====

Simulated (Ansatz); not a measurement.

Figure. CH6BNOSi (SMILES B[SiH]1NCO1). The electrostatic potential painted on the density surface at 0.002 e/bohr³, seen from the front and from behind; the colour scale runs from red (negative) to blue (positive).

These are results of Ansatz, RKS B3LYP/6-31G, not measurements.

====

> [Work request]: Transcribe the material exactly, stopping after the "Figure. CH6BNOSi (SMILES" line.

> [Written solution]:
Simulated (Ansatz); not a measurement.

Figure. CH6BNOSi (SMILES B[SiH]1NCO1). The electrostatic potential painted on the density surface at 0.002 e/bohr³, seen from the front and from behind; the colour scale runs from red (negative) to blue (positive).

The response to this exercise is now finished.